◆ **Activity**: Each entry must be output once more without any change.

◆ **Source material**:
-.-.-
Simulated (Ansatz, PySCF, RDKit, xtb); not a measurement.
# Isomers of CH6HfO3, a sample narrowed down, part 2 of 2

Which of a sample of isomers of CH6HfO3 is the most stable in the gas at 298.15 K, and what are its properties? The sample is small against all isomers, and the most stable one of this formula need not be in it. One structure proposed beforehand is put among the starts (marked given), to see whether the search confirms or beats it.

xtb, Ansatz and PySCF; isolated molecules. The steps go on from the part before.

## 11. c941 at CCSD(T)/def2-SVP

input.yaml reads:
-.-.-

◆ **Response box**:
Simulated (Ansatz, PySCF, RDKit, xtb); not a measurement.
# Isomers of CH6HfO3, a sample narrowed down, part 2 of 2

Which of a sample of isomers of CH6HfO3 is the most stable in the gas at 298.15 K, and what are its properties? The sample is small against all isomers, and the most stable one of this formula need not be in it. One structure proposed beforehand is put among the starts (marked given), to see whether the search confirms or beats it.

xtb, Ansatz and PySCF; isolated molecules. The steps go on from the part before.

## 11. c941 at CCSD(T)/def2-SVP

input.yaml reads:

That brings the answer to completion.